INFORMATION SHOWN
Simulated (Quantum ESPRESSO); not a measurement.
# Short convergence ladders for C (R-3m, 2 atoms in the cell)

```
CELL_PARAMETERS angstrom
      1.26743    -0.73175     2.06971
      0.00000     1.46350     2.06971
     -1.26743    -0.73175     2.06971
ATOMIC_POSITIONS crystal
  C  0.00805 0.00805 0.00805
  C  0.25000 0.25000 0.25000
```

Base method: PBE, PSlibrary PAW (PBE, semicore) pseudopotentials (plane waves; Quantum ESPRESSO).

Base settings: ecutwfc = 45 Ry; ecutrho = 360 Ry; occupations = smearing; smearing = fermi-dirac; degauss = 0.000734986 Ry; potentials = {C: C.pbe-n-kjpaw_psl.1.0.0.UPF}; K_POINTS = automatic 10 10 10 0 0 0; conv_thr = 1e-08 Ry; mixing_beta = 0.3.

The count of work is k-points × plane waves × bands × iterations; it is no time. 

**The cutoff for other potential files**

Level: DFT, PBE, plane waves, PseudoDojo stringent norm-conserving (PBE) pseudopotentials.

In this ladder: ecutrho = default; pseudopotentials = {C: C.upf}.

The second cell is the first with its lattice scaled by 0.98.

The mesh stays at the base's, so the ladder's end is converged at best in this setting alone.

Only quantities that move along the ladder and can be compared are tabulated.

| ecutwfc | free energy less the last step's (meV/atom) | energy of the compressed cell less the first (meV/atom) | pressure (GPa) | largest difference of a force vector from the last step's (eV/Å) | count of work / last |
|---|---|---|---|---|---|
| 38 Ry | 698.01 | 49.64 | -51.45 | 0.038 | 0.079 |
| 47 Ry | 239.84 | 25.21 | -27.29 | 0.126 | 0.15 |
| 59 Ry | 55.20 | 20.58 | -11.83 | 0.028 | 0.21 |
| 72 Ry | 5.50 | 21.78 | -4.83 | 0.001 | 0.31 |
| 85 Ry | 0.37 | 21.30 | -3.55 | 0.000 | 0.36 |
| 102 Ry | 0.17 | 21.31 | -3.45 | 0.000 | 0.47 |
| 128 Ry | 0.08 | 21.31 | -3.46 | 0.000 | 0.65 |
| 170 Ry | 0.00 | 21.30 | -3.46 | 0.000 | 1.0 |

ACTIVITY
Only one stretch of the data above is needed. Restate it word for word, from the line containing "0.001 | 0.31 |" through the line containing "0.000 | 0.65 |", both ends included.

EXERCISE OUTPUT
| 72 Ry | 5.50 | 21.78 | -4.83 | 0.001 | 0.31 |
| 85 Ry | 0.37 | 21.30 | -3.55 | 0.000 | 0.36 |
| 102 Ry | 0.17 | 21.31 | -3.45 | 0.000 | 0.47 |
| 128 Ry | 0.08 | 21.31 | -3.46 | 0.000 | 0.65 |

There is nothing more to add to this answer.